**ACTION ITEM:** Your job is to restate each entry word for word.

++++++++

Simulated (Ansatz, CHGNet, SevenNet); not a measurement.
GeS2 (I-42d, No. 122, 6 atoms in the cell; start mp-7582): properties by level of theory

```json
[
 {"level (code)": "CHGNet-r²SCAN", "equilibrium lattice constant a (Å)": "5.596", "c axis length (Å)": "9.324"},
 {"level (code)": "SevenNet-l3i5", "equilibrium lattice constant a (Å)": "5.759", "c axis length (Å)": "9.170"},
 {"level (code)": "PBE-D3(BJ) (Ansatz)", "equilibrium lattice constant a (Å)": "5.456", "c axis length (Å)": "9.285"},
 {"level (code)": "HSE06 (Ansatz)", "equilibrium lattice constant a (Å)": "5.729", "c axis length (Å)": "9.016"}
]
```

++++++++

**TASK OUTPUT:**
Simulated (Ansatz, CHGNet, SevenNet); not a measurement.
GeS2 (I-42d, No. 122, 6 atoms in the cell; start mp-7582): properties by level of theory

```json
[
 {"level (code)": "CHGNet-r²SCAN", "equilibrium lattice constant a (Å)": "5.596", "c axis length (Å)": "9.324"},
 {"level (code)": "SevenNet-l3i5", "equilibrium lattice constant a (Å)": "5.759", "c axis length (Å)": "9.170"},
 {"level (code)": "PBE-D3(BJ) (Ansatz)", "equilibrium lattice constant a (Å)": "5.456", "c axis length (Å)": "9.285"},
 {"level (code)": "HSE06 (Ansatz)", "equilibrium lattice constant a (Å)": "5.729", "c axis length (Å)": "9.016"}
]
```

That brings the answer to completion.